ASSIGNMENT → Would you set down the complete data below, exactly as shown?

DATA EXCERPTS →
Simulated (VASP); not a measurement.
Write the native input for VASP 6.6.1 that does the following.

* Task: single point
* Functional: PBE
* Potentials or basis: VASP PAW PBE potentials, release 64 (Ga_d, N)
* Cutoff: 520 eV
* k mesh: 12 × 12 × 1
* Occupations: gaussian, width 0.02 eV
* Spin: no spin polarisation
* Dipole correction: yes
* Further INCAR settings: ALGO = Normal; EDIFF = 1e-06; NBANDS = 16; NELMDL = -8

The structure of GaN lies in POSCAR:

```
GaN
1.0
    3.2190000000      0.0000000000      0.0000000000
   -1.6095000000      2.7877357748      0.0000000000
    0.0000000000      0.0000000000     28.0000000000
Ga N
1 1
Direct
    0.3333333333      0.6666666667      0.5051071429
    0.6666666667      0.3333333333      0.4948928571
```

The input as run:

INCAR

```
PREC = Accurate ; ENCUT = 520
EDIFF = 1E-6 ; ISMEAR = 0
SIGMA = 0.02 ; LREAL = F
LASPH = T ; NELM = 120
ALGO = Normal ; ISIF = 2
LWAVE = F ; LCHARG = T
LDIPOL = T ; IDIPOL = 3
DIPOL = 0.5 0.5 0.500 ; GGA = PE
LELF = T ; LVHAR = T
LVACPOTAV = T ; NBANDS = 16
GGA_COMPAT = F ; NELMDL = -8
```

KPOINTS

WRITTEN RESPONSE →
Simulated (VASP); not a measurement.
Write the native input for VASP 6.6.1 that does the following.

* Task: single point
* Functional: PBE
* Potentials or basis: VASP PAW PBE potentials, release 64 (Ga_d, N)
* Cutoff: 520 eV
* k mesh: 12 × 12 × 1
* Occupations: gaussian, width 0.02 eV
* Spin: no spin polarisation
* Dipole correction: yes
* Further INCAR settings: ALGO = Normal; EDIFF = 1e-06; NBANDS = 16; NELMDL = -8

The structure of GaN lies in POSCAR:

```
GaN
1.0
    3.2190000000      0.0000000000      0.0000000000
   -1.6095000000      2.7877357748      0.0000000000
    0.0000000000      0.0000000000     28.0000000000
Ga N
1 1
Direct
    0.3333333333      0.6666666667      0.5051071429
    0.6666666667      0.3333333333      0.4948928571
```

The input as run:

INCAR

```
PREC = Accurate ; ENCUT = 520
EDIFF = 1E-6 ; ISMEAR = 0
SIGMA = 0.02 ; LREAL = F
LASPH = T ; NELM = 120
ALGO = Normal ; ISIF = 2
LWAVE = F ; LCHARG = T
LDIPOL = T ; IDIPOL = 3
DIPOL = 0.5 0.5 0.500 ; GGA = PE
LELF = T ; LVHAR = T
LVACPOTAV = T ; NBANDS = 16
GGA_COMPAT = F ; NELMDL = -8
```

KPOINTS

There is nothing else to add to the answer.